● STUDY MATERIAL
════════

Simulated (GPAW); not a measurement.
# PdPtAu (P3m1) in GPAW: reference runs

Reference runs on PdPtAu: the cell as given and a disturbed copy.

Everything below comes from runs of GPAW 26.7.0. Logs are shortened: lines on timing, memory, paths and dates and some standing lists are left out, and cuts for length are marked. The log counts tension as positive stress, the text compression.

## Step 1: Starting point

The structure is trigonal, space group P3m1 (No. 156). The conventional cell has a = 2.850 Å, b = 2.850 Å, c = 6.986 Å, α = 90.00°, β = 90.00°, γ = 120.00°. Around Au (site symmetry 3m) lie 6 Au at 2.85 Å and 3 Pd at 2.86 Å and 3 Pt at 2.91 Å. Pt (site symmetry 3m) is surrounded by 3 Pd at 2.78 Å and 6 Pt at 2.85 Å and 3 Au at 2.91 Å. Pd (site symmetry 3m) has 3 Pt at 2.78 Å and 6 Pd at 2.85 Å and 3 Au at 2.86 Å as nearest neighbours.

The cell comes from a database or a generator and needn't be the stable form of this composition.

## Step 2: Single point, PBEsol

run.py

════════

Every record above must appear again in the answer, unchanged.

Simulated (GPAW); not a measurement.
# PdPtAu (P3m1) in GPAW: reference runs

Reference runs on PdPtAu: the cell as given and a disturbed copy.

Everything below comes from runs of GPAW 26.7.0. Logs are shortened: lines on timing, memory, paths and dates and some standing lists are left out, and cuts for length are marked. The log counts tension as positive stress, the text compression.

## Step 1: Starting point

The structure is trigonal, space group P3m1 (No. 156). The conventional cell has a = 2.850 Å, b = 2.850 Å, c = 6.986 Å, α = 90.00°, β = 90.00°, γ = 120.00°. Around Au (site symmetry 3m) lie 6 Au at 2.85 Å and 3 Pd at 2.86 Å and 3 Pt at 2.91 Å. Pt (site symmetry 3m) is surrounded by 3 Pd at 2.78 Å and 6 Pt at 2.85 Å and 3 Au at 2.91 Å. Pd (site symmetry 3m) has 3 Pt at 2.78 Å and 6 Pd at 2.85 Å and 3 Au at 2.86 Å as nearest neighbours.

The cell comes from a database or a generator and needn't be the stable form of this composition.

## Step 2: Single point, PBEsol

run.py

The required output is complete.